#### [INPUT DATA]
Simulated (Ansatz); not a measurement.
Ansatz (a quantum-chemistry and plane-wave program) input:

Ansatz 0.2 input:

#### [ASSIGNMENT]
Every line of the listing should be printed again exactly.

#### [TASK SOLUTION]
Simulated (Ansatz); not a measurement.
Ansatz (a quantum-chemistry and plane-wave program) input:

Ansatz 0.2 input:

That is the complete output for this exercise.